REQUIREMENT. Needed from the data below: every line from the one with "Atoms are relaxed" up to and including the one with "Result: formation energy", repeated exactly and with nothing else.

------------------------
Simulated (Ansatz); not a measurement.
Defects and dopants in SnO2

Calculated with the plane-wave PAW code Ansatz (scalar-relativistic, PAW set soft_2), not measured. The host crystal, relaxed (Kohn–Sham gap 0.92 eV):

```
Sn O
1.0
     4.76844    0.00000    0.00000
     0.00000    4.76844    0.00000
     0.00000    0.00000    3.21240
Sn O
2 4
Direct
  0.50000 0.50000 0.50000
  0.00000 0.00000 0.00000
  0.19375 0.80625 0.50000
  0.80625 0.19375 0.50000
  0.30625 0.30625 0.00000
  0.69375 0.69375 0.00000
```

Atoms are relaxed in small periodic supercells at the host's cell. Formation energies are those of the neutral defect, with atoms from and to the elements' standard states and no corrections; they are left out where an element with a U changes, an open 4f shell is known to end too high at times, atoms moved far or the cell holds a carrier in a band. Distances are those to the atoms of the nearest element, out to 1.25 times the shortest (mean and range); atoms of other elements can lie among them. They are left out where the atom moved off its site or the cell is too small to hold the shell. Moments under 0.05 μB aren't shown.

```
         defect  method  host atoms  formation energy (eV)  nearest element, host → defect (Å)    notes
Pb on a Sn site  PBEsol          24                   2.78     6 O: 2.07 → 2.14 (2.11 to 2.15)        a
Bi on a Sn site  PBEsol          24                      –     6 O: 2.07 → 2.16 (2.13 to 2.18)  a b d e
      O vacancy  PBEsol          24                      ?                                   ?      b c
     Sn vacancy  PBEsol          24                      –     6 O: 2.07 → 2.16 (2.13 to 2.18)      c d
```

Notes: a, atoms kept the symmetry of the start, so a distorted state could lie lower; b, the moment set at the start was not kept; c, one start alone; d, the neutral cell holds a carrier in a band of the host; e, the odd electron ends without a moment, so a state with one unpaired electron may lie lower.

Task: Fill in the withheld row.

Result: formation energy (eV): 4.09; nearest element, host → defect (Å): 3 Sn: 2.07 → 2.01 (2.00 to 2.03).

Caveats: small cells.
------------------------

WRITTEN SOLUTION.
Atoms are relaxed in small periodic supercells at the host's cell. Formation energies are those of the neutral defect, with atoms from and to the elements' standard states and no corrections; they are left out where an element with a U changes, an open 4f shell is known to end too high at times, atoms moved far or the cell holds a carrier in a band. Distances are those to the atoms of the nearest element, out to 1.25 times the shortest (mean and range); atoms of other elements can lie among them. They are left out where the atom moved off its site or the cell is too small to hold the shell. Moments under 0.05 μB aren't shown.

```
         defect  method  host atoms  formation energy (eV)  nearest element, host → defect (Å)    notes
Pb on a Sn site  PBEsol          24                   2.78     6 O: 2.07 → 2.14 (2.11 to 2.15)        a
Bi on a Sn site  PBEsol          24                      –     6 O: 2.07 → 2.16 (2.13 to 2.18)  a b d e
      O vacancy  PBEsol          24                      ?                                   ?      b c
     Sn vacancy  PBEsol          24                      –     6 O: 2.07 → 2.16 (2.13 to 2.18)      c d
```

Notes: a, atoms kept the symmetry of the start, so a distorted state could lie lower; b, the moment set at the start was not kept; c, one start alone; d, the neutral cell holds a carrier in a band of the host; e, the odd electron ends without a moment, so a state with one unpaired electron may lie lower.

Task: Fill in the withheld row.

Result: formation energy (eV): 4.09; nearest element, host → defect (Å): 3 Sn: 2.07 → 2.01 (2.00 to 2.03).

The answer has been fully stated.